◆ TASK ITEM
After repeating the line containing "Computed by the", stop; until then, repeat each line of the listing below exactly, starting with the first.

◆ DATASET
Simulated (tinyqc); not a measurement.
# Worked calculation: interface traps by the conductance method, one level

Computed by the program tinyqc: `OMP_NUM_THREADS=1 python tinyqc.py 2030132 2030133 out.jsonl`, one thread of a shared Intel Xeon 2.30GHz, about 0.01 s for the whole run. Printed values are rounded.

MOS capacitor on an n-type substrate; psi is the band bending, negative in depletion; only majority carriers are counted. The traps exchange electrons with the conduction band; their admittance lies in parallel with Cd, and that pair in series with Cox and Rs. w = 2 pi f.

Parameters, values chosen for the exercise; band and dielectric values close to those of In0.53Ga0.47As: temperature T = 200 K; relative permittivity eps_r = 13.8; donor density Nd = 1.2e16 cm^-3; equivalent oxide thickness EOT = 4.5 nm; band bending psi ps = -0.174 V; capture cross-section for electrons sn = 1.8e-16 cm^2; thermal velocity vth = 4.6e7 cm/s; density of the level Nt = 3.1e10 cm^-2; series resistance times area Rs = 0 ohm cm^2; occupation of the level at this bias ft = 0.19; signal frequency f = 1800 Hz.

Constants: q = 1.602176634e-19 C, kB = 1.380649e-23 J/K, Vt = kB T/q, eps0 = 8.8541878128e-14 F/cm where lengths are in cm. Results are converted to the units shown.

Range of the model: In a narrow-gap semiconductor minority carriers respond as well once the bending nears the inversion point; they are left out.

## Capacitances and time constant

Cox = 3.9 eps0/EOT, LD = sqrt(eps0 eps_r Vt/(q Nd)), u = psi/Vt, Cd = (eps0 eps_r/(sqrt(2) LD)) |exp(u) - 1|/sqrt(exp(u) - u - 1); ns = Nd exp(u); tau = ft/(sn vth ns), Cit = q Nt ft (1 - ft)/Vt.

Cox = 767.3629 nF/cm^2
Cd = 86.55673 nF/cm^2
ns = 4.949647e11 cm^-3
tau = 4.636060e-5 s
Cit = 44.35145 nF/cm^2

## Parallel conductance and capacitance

◆ TASK RESULT
Simulated (tinyqc); not a measurement.
# Worked calculation: interface traps by the conductance method, one level

Computed by the program tinyqc: `OMP_NUM_THREADS=1 python tinyqc.py 2030132 2030133 out.jsonl`, one thread of a shared Intel Xeon 2.30GHz, about 0.01 s for the whole run. Printed values are rounded.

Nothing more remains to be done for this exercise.